[DATA SECTION]
- Opening Delimiter -
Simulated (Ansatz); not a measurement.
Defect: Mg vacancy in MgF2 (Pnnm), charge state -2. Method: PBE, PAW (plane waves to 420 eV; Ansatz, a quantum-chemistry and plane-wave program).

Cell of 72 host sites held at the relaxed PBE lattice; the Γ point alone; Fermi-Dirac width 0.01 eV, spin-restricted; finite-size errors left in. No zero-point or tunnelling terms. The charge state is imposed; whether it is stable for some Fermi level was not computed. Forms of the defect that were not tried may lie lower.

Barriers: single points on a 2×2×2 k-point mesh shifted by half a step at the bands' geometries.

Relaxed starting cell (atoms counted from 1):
- Closing Delimiter -

[ASSIGNED TASK]
Without changing anything, quote the lines from the top of the data to the line that contains "Defect: Mg vacancy", including that line.

[WRITTEN SOLUTION]
Simulated (Ansatz); not a measurement.
Defect: Mg vacancy in MgF2 (Pnnm), charge state -2. Method: PBE, PAW (plane waves to 420 eV; Ansatz, a quantum-chemistry and plane-wave program).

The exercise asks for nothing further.